[Start of section]

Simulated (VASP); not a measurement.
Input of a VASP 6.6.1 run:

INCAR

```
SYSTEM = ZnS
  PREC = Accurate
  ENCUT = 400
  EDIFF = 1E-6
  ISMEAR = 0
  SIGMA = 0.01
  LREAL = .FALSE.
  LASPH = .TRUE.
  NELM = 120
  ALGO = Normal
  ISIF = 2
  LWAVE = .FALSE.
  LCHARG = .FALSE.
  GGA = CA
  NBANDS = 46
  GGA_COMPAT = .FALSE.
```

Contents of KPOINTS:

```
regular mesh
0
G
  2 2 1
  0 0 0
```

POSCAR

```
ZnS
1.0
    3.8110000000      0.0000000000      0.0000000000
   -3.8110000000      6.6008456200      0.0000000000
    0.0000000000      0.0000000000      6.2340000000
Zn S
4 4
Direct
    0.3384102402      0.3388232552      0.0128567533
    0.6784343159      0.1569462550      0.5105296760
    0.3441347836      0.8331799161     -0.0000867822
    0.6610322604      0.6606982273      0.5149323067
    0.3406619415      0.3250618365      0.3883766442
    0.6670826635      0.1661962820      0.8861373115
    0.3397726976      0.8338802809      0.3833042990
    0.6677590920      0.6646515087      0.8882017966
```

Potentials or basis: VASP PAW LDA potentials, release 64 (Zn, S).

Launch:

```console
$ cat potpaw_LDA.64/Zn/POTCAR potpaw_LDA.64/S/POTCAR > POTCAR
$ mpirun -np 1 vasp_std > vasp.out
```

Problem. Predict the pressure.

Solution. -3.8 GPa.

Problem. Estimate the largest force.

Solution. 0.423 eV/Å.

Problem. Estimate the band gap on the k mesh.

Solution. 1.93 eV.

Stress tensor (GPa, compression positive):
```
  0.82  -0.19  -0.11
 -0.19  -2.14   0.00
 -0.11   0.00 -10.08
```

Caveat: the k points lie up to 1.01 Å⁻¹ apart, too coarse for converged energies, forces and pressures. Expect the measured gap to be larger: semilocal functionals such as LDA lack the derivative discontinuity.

[End of section]

> [ASSIGNMENT]
Your answer should be the lines above from the one containing "Potentials or basis: VASP" through the one containing "Solution. -3.8 GPa.", copied exactly and with both ends kept.

> [ANSWER SECTION]
Potentials or basis: VASP PAW LDA potentials, release 64 (Zn, S).

Launch:

```console
$ cat potpaw_LDA.64/Zn/POTCAR potpaw_LDA.64/S/POTCAR > POTCAR
$ mpirun -np 1 vasp_std > vasp.out
```

Problem. Predict the pressure.

Solution. -3.8 GPa.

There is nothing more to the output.